☆ ☆ ☆ ☆
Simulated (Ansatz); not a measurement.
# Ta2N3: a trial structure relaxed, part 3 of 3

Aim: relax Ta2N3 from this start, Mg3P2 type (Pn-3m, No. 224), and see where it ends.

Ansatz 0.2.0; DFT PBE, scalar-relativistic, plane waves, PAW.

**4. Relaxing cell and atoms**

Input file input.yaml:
☆ ☆ ☆ ☆

◆ Work instruction ◆
Please copy out each record, character for character.

◆ Worked solution ◆
Simulated (Ansatz); not a measurement.
# Ta2N3: a trial structure relaxed, part 3 of 3

Aim: relax Ta2N3 from this start, Mg3P2 type (Pn-3m, No. 224), and see where it ends.

Ansatz 0.2.0; DFT PBE, scalar-relativistic, plane waves, PAW.

**4. Relaxing cell and atoms**

Input file input.yaml:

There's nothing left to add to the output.